Only these lines of the data below are wanted: the one with "## 1. Starting point", the one with "## 2. Tighter thresholds", and any lines between them, each repeated exactly.

═══

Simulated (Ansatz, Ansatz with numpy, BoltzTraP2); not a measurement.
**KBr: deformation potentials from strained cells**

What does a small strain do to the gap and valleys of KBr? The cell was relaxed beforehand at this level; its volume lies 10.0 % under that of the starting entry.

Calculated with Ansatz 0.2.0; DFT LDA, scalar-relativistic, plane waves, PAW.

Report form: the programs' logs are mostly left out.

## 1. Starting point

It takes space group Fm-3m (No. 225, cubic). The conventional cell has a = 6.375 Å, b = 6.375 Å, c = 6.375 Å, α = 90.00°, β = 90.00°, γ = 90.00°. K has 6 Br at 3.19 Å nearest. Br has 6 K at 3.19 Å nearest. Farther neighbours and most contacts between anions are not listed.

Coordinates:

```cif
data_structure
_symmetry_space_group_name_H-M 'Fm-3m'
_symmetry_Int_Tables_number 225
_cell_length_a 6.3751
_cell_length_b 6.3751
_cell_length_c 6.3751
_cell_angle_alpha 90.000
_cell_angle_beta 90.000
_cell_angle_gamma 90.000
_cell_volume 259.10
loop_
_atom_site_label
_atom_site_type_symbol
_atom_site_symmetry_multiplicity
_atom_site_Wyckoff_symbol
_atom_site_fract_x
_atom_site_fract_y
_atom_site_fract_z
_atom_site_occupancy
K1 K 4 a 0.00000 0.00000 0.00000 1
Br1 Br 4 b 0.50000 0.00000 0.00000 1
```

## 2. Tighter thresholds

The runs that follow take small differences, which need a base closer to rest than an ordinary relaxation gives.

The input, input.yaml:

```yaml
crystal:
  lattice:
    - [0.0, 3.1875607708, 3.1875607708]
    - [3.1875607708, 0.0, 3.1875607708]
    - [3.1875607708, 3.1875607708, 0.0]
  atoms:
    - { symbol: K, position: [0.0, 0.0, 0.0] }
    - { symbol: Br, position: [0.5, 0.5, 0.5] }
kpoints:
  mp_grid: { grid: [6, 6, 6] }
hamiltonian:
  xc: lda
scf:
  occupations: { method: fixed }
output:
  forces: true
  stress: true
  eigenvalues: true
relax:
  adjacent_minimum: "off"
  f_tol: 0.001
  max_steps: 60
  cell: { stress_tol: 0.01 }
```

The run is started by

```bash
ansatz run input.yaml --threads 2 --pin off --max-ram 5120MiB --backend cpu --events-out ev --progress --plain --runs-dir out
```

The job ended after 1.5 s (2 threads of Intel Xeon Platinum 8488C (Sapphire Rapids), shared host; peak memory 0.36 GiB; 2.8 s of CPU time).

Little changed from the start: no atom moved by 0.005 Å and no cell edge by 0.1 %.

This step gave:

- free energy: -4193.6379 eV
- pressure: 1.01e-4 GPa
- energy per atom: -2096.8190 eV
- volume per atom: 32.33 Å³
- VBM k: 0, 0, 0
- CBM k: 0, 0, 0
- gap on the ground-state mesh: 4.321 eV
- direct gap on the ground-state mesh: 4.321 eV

═══

## [Task output]
## 1. Starting point

It takes space group Fm-3m (No. 225, cubic). The conventional cell has a = 6.375 Å, b = 6.375 Å, c = 6.375 Å, α = 90.00°, β = 90.00°, γ = 90.00°. K has 6 Br at 3.19 Å nearest. Br has 6 K at 3.19 Å nearest. Farther neighbours and most contacts between anions are not listed.

Coordinates:

```cif
data_structure
_symmetry_space_group_name_H-M 'Fm-3m'
_symmetry_Int_Tables_number 225
_cell_length_a 6.3751
_cell_length_b 6.3751
_cell_length_c 6.3751
_cell_angle_alpha 90.000
_cell_angle_beta 90.000
_cell_angle_gamma 90.000
_cell_volume 259.10
loop_
_atom_site_label
_atom_site_type_symbol
_atom_site_symmetry_multiplicity
_atom_site_Wyckoff_symbol
_atom_site_fract_x
_atom_site_fract_y
_atom_site_fract_z
_atom_site_occupancy
K1 K 4 a 0.00000 0.00000 0.00000 1
Br1 Br 4 b 0.50000 0.00000 0.00000 1
```

## 2. Tighter thresholds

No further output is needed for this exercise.